◆ ◆ ◆
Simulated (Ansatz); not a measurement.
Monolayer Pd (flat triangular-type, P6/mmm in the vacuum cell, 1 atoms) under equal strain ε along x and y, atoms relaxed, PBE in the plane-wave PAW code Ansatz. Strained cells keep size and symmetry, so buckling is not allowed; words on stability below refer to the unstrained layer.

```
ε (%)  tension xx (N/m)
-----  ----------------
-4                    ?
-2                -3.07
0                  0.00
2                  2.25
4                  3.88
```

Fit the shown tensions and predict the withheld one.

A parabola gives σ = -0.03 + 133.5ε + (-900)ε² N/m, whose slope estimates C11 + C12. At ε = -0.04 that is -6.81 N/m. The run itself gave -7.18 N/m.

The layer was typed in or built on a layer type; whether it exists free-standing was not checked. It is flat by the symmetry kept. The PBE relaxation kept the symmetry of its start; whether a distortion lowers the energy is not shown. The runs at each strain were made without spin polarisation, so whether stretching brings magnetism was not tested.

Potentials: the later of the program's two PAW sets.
◆ ◆ ◆

Activity:
Copy out the lines above exactly, beginning at the one that contains "Fit the shown" and ending at the one that contains "The layer was".

Result:
Fit the shown tensions and predict the withheld one.

A parabola gives σ = -0.03 + 133.5ε + (-900)ε² N/m, whose slope estimates C11 + C12. At ε = -0.04 that is -6.81 N/m. The run itself gave -7.18 N/m.

The layer was typed in or built on a layer type; whether it exists free-standing was not checked. It is flat by the symmetry kept. The PBE relaxation kept the symmetry of its start; whether a distortion lowers the energy is not shown. The runs at each strain were made without spin polarisation, so whether stretching brings magnetism was not tested.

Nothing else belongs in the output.